Work request →
Output all the entries below. Each must match exactly.

Data to examine →
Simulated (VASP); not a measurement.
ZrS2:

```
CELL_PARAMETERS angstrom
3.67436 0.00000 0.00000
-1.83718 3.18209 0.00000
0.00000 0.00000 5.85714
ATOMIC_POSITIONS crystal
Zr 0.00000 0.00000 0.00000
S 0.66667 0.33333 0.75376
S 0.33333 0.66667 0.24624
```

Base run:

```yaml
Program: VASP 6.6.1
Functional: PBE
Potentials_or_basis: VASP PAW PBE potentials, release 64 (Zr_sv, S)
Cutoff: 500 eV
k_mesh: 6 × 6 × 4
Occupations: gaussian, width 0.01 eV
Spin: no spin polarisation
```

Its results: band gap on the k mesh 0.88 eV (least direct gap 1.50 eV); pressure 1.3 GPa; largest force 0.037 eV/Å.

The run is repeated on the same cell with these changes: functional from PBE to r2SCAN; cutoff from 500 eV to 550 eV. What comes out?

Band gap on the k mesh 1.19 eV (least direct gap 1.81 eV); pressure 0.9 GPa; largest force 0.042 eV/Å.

Exercise result →
Simulated (VASP); not a measurement.
ZrS2:

```
CELL_PARAMETERS angstrom
3.67436 0.00000 0.00000
-1.83718 3.18209 0.00000
0.00000 0.00000 5.85714
ATOMIC_POSITIONS crystal
Zr 0.00000 0.00000 0.00000
S 0.66667 0.33333 0.75376
S 0.33333 0.66667 0.24624
```

Base run:

```yaml
Program: VASP 6.6.1
Functional: PBE
Potentials_or_basis: VASP PAW PBE potentials, release 64 (Zr_sv, S)
Cutoff: 500 eV
k_mesh: 6 × 6 × 4
Occupations: gaussian, width 0.01 eV
Spin: no spin polarisation
```

Its results: band gap on the k mesh 0.88 eV (least direct gap 1.50 eV); pressure 1.3 GPa; largest force 0.037 eV/Å.

The run is repeated on the same cell with these changes: functional from PBE to r2SCAN; cutoff from 500 eV to 550 eV. What comes out?

Band gap on the k mesh 1.19 eV (least direct gap 1.81 eV); pressure 0.9 GPa; largest force 0.042 eV/Å.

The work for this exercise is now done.